Activity ▸
Wherever the line with "A cutoff of" sits in the listing below, transcribe from it up to and including the line with "[Logs and program", exactly, and leave the remaining lines out.

Exercise data ▸
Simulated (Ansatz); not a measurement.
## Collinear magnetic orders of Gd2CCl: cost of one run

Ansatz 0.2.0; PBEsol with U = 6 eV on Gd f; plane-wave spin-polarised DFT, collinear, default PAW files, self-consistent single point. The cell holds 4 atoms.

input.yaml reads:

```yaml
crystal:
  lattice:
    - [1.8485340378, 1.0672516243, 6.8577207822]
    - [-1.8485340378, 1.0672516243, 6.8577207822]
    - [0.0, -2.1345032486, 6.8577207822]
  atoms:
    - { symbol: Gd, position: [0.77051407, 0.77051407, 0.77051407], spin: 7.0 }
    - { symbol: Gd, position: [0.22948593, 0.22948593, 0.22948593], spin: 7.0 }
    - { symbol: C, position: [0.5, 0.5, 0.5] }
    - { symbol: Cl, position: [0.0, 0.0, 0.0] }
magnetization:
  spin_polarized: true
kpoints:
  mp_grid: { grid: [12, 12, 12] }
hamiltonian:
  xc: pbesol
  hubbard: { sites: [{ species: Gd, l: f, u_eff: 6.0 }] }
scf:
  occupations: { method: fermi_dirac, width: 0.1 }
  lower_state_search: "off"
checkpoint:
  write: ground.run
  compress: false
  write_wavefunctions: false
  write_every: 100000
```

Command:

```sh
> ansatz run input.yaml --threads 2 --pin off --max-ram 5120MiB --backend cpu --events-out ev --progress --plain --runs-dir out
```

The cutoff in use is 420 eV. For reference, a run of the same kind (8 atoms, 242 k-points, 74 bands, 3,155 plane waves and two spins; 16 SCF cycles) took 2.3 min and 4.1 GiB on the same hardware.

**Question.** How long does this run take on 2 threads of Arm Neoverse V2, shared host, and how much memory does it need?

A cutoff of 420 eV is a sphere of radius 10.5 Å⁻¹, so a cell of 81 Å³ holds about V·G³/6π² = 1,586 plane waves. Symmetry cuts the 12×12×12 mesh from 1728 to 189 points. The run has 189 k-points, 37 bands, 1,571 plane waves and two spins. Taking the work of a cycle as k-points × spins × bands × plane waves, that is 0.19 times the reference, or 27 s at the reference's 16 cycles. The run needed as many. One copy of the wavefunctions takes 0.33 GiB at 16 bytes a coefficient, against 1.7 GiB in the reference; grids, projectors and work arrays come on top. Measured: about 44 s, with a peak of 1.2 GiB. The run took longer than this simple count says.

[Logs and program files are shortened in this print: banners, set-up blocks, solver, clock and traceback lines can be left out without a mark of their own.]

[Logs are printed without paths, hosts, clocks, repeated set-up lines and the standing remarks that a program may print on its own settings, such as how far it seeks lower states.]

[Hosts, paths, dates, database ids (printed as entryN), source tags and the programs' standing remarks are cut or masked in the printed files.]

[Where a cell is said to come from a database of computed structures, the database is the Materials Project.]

Written answer ▸
A cutoff of 420 eV is a sphere of radius 10.5 Å⁻¹, so a cell of 81 Å³ holds about V·G³/6π² = 1,586 plane waves. Symmetry cuts the 12×12×12 mesh from 1728 to 189 points. The run has 189 k-points, 37 bands, 1,571 plane waves and two spins. Taking the work of a cycle as k-points × spins × bands × plane waves, that is 0.19 times the reference, or 27 s at the reference's 16 cycles. The run needed as many. One copy of the wavefunctions takes 0.33 GiB at 16 bytes a coefficient, against 1.7 GiB in the reference; grids, projectors and work arrays come on top. Measured: about 44 s, with a peak of 1.2 GiB. The run took longer than this simple count says.

[Logs and program files are shortened in this print: banners, set-up blocks, solver, clock and traceback lines can be left out without a mark of their own.]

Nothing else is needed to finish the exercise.